----- Data section

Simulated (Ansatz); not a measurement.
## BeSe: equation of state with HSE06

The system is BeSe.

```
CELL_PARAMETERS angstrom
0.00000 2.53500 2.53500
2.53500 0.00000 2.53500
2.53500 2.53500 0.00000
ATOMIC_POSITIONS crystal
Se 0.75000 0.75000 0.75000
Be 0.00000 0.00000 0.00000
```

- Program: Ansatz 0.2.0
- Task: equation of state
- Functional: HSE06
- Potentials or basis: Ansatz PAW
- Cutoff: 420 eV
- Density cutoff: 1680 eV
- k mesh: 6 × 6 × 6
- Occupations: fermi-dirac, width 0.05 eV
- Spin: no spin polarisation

----------

Work task: Return the entries above exactly, each one complete.

Reply:
Simulated (Ansatz); not a measurement.
## BeSe: equation of state with HSE06

The system is BeSe.

```
CELL_PARAMETERS angstrom
0.00000 2.53500 2.53500
2.53500 0.00000 2.53500
2.53500 2.53500 0.00000
ATOMIC_POSITIONS crystal
Se 0.75000 0.75000 0.75000
Be 0.00000 0.00000 0.00000
```

- Program: Ansatz 0.2.0
- Task: equation of state
- Functional: HSE06
- Potentials or basis: Ansatz PAW
- Cutoff: 420 eV
- Density cutoff: 1680 eV
- k mesh: 6 × 6 × 6
- Occupations: fermi-dirac, width 0.05 eV
- Spin: no spin polarisation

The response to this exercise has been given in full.